Every entry must be duplicated word for word.

▽

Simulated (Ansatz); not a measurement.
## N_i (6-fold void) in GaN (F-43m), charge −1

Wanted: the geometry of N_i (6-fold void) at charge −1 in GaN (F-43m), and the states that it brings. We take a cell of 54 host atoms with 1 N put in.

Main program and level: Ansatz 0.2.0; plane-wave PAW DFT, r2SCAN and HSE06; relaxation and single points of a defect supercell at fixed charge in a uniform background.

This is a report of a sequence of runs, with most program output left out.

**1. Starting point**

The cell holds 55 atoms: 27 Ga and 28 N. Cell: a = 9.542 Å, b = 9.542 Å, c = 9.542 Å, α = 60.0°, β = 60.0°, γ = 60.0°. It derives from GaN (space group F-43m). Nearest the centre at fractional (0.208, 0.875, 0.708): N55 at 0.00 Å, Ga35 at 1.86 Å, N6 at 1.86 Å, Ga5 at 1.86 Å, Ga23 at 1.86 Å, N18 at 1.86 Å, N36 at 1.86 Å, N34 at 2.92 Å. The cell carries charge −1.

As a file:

△

WORKED SOLUTION -
Simulated (Ansatz); not a measurement.
## N_i (6-fold void) in GaN (F-43m), charge −1

Wanted: the geometry of N_i (6-fold void) at charge −1 in GaN (F-43m), and the states that it brings. We take a cell of 54 host atoms with 1 N put in.

Main program and level: Ansatz 0.2.0; plane-wave PAW DFT, r2SCAN and HSE06; relaxation and single points of a defect supercell at fixed charge in a uniform background.

This is a report of a sequence of runs, with most program output left out.

**1. Starting point**

The cell holds 55 atoms: 27 Ga and 28 N. Cell: a = 9.542 Å, b = 9.542 Å, c = 9.542 Å, α = 60.0°, β = 60.0°, γ = 60.0°. It derives from GaN (space group F-43m). Nearest the centre at fractional (0.208, 0.875, 0.708): N55 at 0.00 Å, Ga35 at 1.86 Å, N6 at 1.86 Å, Ga5 at 1.86 Å, Ga23 at 1.86 Å, N18 at 1.86 Å, N36 at 1.86 Å, N34 at 2.92 Å. The cell carries charge −1.

As a file:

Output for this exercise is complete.